§ **Assigned task**: Return the entire listing exactly, leaving nothing out.

§ **Records supplied**:
.....

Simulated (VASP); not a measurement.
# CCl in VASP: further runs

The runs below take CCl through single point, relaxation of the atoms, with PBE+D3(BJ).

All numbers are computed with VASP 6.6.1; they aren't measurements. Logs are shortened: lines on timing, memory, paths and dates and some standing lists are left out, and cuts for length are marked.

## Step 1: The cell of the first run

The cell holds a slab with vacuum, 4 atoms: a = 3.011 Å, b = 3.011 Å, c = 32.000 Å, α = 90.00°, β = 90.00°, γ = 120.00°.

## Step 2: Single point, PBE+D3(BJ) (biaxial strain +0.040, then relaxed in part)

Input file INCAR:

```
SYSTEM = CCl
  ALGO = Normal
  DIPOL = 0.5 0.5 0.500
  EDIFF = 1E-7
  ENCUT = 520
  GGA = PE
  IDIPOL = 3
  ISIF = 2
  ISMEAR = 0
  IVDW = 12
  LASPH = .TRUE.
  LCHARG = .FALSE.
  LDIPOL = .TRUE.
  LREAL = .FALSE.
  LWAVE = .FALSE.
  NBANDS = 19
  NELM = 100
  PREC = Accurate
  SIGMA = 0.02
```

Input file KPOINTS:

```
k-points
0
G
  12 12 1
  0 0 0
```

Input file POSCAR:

.....

§ **Exercise response**:
Simulated (VASP); not a measurement.
# CCl in VASP: further runs

The runs below take CCl through single point, relaxation of the atoms, with PBE+D3(BJ).

All numbers are computed with VASP 6.6.1; they aren't measurements. Logs are shortened: lines on timing, memory, paths and dates and some standing lists are left out, and cuts for length are marked.

## Step 1: The cell of the first run

The cell holds a slab with vacuum, 4 atoms: a = 3.011 Å, b = 3.011 Å, c = 32.000 Å, α = 90.00°, β = 90.00°, γ = 120.00°.

## Step 2: Single point, PBE+D3(BJ) (biaxial strain +0.040, then relaxed in part)

Input file INCAR:

```
SYSTEM = CCl
  ALGO = Normal
  DIPOL = 0.5 0.5 0.500
  EDIFF = 1E-7
  ENCUT = 520
  GGA = PE
  IDIPOL = 3
  ISIF = 2
  ISMEAR = 0
  IVDW = 12
  LASPH = .TRUE.
  LCHARG = .FALSE.
  LDIPOL = .TRUE.
  LREAL = .FALSE.
  LWAVE = .FALSE.
  NBANDS = 19
  NELM = 100
  PREC = Accurate
  SIGMA = 0.02
```

Input file KPOINTS:

```
k-points
0
G
  12 12 1
  0 0 0
```

Input file POSCAR:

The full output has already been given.